Work order — The records that follow are to be transcribed exactly.

Dataset records —
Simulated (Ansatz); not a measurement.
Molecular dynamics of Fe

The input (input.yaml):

Exercise output —
Simulated (Ansatz); not a measurement.
Molecular dynamics of Fe

The input (input.yaml):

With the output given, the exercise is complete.